Requirement
Copy nothing but the lines below running from the line containing "N2 (0.25 e)." through the line containing "any core potentials.", both end lines included.

__________

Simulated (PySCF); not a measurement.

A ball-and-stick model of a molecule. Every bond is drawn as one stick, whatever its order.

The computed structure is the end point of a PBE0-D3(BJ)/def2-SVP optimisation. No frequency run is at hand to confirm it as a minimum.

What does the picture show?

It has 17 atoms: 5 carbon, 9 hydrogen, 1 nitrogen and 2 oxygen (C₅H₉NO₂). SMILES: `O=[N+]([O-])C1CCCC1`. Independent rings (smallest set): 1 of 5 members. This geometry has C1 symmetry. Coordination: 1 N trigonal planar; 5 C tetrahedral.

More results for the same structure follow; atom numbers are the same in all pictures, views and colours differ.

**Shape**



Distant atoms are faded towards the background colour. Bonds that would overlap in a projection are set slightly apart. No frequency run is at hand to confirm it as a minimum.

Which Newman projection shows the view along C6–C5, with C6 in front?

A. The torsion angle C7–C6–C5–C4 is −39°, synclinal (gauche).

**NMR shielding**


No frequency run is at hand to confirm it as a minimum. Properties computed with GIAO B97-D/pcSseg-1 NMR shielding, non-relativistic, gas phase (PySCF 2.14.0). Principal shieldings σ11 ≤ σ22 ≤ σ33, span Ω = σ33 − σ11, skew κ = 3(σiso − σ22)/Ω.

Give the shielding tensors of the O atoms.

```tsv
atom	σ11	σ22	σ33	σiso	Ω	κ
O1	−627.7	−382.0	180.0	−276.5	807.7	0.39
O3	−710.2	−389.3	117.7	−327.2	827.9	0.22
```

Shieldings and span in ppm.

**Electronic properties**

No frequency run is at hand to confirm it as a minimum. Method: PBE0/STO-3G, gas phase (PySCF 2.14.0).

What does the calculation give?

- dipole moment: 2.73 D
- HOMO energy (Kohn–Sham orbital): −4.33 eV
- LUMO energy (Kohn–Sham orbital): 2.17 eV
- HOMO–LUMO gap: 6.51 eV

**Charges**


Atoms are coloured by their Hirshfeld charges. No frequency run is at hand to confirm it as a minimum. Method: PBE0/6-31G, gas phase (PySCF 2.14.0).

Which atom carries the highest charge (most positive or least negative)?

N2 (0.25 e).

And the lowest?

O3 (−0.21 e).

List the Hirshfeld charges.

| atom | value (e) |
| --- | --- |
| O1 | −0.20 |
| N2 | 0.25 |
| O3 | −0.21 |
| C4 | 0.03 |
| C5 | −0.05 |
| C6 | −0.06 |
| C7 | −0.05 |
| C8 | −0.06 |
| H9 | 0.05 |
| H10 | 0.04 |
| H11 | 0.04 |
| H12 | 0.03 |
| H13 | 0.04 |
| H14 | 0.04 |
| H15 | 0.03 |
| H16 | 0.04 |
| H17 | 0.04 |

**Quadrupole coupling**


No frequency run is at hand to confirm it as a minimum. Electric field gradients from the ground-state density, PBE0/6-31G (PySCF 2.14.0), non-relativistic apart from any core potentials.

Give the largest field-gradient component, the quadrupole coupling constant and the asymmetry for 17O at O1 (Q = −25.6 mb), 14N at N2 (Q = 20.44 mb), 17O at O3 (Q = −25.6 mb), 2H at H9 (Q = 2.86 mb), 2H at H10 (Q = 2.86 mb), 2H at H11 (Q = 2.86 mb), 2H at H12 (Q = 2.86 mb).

__________

Reply
N2 (0.25 e).

And the lowest?

O3 (−0.21 e).

List the Hirshfeld charges.

| atom | value (e) |
| --- | --- |
| O1 | −0.20 |
| N2 | 0.25 |
| O3 | −0.21 |
| C4 | 0.03 |
| C5 | −0.05 |
| C6 | −0.06 |
| C7 | −0.05 |
| C8 | −0.06 |
| H9 | 0.05 |
| H10 | 0.04 |
| H11 | 0.04 |
| H12 | 0.03 |
| H13 | 0.04 |
| H14 | 0.04 |
| H15 | 0.03 |
| H16 | 0.04 |
| H17 | 0.04 |

**Quadrupole coupling**


No frequency run is at hand to confirm it as a minimum. Electric field gradients from the ground-state density, PBE0/6-31G (PySCF 2.14.0), non-relativistic apart from any core potentials.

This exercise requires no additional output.